▶ _Action item_
After finding the line with "# A computed" in the entries below, retype exactly each line from there through the line with "Strains are applied", including that final line.

▶ _Entries supplied_
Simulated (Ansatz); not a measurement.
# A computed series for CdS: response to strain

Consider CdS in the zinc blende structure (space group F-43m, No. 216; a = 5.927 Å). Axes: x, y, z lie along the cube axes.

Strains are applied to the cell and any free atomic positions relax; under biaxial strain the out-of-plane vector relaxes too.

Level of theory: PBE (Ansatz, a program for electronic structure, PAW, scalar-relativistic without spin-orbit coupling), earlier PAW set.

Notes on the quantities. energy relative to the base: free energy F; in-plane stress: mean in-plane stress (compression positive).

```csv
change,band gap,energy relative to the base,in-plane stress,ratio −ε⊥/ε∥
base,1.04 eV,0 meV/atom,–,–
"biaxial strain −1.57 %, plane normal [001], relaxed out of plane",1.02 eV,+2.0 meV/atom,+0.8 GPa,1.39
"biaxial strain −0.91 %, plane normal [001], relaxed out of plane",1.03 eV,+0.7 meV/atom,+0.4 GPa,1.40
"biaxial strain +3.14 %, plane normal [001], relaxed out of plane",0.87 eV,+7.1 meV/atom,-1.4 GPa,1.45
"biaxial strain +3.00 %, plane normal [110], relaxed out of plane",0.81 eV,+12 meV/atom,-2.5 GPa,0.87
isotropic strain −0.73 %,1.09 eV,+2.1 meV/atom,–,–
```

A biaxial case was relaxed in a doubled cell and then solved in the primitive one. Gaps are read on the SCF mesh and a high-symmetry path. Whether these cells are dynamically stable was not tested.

▶ _Result_
# A computed series for CdS: response to strain

Consider CdS in the zinc blende structure (space group F-43m, No. 216; a = 5.927 Å). Axes: x, y, z lie along the cube axes.

Strains are applied to the cell and any free atomic positions relax; under biaxial strain the out-of-plane vector relaxes too.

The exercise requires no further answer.